- Assignment: The entries should each be set down again precisely.

- Data provided:
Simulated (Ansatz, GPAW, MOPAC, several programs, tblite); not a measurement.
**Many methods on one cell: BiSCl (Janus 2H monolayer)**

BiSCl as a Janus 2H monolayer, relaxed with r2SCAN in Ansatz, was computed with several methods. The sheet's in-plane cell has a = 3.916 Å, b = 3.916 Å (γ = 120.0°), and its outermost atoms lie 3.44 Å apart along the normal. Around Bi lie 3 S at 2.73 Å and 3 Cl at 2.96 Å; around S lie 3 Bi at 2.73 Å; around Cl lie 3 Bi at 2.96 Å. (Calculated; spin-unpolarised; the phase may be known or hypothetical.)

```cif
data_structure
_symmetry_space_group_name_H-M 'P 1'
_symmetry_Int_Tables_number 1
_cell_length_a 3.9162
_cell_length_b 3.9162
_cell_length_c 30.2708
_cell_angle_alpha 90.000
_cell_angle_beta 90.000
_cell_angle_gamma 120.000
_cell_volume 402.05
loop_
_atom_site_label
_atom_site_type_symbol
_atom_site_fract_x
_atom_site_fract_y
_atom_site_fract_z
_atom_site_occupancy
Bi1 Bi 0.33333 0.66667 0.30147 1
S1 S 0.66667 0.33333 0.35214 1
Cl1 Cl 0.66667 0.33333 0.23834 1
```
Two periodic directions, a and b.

- Solution:
Simulated (Ansatz, GPAW, MOPAC, several programs, tblite); not a measurement.
**Many methods on one cell: BiSCl (Janus 2H monolayer)**

BiSCl as a Janus 2H monolayer, relaxed with r2SCAN in Ansatz, was computed with several methods. The sheet's in-plane cell has a = 3.916 Å, b = 3.916 Å (γ = 120.0°), and its outermost atoms lie 3.44 Å apart along the normal. Around Bi lie 3 S at 2.73 Å and 3 Cl at 2.96 Å; around S lie 3 Bi at 2.73 Å; around Cl lie 3 Bi at 2.96 Å. (Calculated; spin-unpolarised; the phase may be known or hypothetical.)

```cif
data_structure
_symmetry_space_group_name_H-M 'P 1'
_symmetry_Int_Tables_number 1
_cell_length_a 3.9162
_cell_length_b 3.9162
_cell_length_c 30.2708
_cell_angle_alpha 90.000
_cell_angle_beta 90.000
_cell_angle_gamma 120.000
_cell_volume 402.05
loop_
_atom_site_label
_atom_site_type_symbol
_atom_site_fract_x
_atom_site_fract_y
_atom_site_fract_z
_atom_site_occupancy
Bi1 Bi 0.33333 0.66667 0.30147 1
S1 S 0.66667 0.33333 0.35214 1
Cl1 Cl 0.66667 0.33333 0.23834 1
```
Two periodic directions, a and b.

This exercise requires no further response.